WORK INSTRUCTION — Output only the lines below from the one containing "Atoms are numbered in the order listed." to the one containing "The runs use", exactly as written, both ends kept.

DATA EXTRACT —
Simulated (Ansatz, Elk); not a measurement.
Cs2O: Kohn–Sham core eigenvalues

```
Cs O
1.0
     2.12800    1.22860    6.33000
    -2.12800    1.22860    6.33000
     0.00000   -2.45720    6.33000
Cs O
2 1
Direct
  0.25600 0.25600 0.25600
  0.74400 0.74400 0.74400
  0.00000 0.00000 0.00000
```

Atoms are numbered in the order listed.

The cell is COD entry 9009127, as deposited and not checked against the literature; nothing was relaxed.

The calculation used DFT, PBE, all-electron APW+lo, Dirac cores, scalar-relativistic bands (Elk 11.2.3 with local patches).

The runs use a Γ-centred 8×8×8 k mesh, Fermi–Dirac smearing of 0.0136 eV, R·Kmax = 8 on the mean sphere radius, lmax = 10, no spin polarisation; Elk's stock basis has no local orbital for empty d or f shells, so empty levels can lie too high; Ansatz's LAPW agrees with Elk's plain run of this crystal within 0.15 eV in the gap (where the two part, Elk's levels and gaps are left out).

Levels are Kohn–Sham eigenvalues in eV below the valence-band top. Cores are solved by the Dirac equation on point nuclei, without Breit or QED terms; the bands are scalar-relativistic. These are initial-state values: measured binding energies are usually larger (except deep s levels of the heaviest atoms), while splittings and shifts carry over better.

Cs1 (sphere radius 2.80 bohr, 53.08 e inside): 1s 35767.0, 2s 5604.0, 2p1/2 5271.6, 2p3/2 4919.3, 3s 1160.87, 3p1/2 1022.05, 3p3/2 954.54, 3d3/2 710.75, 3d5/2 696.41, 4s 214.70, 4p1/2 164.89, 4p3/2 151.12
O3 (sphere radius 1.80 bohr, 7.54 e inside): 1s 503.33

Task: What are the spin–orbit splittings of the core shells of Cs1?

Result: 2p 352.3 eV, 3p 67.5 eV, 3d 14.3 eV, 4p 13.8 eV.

RESULT —
Atoms are numbered in the order listed.

The cell is COD entry 9009127, as deposited and not checked against the literature; nothing was relaxed.

The calculation used DFT, PBE, all-electron APW+lo, Dirac cores, scalar-relativistic bands (Elk 11.2.3 with local patches).

The runs use a Γ-centred 8×8×8 k mesh, Fermi–Dirac smearing of 0.0136 eV, R·Kmax = 8 on the mean sphere radius, lmax = 10, no spin polarisation; Elk's stock basis has no local orbital for empty d or f shells, so empty levels can lie too high; Ansatz's LAPW agrees with Elk's plain run of this crystal within 0.15 eV in the gap (where the two part, Elk's levels and gaps are left out).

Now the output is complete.